* Record excerpts *
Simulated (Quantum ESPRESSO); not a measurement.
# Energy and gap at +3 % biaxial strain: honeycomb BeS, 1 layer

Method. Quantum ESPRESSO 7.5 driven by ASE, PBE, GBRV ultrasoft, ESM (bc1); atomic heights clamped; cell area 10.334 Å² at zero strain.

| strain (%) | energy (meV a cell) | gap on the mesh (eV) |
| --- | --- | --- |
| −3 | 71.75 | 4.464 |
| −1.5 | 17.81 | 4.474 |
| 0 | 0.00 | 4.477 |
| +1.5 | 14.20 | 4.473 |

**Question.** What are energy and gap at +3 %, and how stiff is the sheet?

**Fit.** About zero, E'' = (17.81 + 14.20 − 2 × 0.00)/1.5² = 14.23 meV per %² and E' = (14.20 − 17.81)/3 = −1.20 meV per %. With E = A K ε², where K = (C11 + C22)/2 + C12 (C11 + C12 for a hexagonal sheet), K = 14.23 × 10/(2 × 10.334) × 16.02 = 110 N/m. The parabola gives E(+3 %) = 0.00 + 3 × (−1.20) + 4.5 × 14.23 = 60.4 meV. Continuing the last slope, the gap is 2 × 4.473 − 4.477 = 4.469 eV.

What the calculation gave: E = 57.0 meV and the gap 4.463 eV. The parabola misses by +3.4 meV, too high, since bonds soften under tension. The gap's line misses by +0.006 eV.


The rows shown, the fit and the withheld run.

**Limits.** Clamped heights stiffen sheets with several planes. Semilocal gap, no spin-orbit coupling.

* Assignment *
The required output is the exact run of lines from the beginning of the listing above to the line that contains "The rows shown, the fit and the withheld run.", inclusive of both.

* Exercise solution *
Simulated (Quantum ESPRESSO); not a measurement.
# Energy and gap at +3 % biaxial strain: honeycomb BeS, 1 layer

Method. Quantum ESPRESSO 7.5 driven by ASE, PBE, GBRV ultrasoft, ESM (bc1); atomic heights clamped; cell area 10.334 Å² at zero strain.

| strain (%) | energy (meV a cell) | gap on the mesh (eV) |
| --- | --- | --- |
| −3 | 71.75 | 4.464 |
| −1.5 | 17.81 | 4.474 |
| 0 | 0.00 | 4.477 |
| +1.5 | 14.20 | 4.473 |

**Question.** What are energy and gap at +3 %, and how stiff is the sheet?

**Fit.** About zero, E'' = (17.81 + 14.20 − 2 × 0.00)/1.5² = 14.23 meV per %² and E' = (14.20 − 17.81)/3 = −1.20 meV per %. With E = A K ε², where K = (C11 + C22)/2 + C12 (C11 + C12 for a hexagonal sheet), K = 14.23 × 10/(2 × 10.334) × 16.02 = 110 N/m. The parabola gives E(+3 %) = 0.00 + 3 × (−1.20) + 4.5 × 14.23 = 60.4 meV. Continuing the last slope, the gap is 2 × 4.473 − 4.477 = 4.469 eV.

What the calculation gave: E = 57.0 meV and the gap 4.463 eV. The parabola misses by +3.4 meV, too high, since bonds soften under tension. The gap's line misses by +0.006 eV.


The rows shown, the fit and the withheld run.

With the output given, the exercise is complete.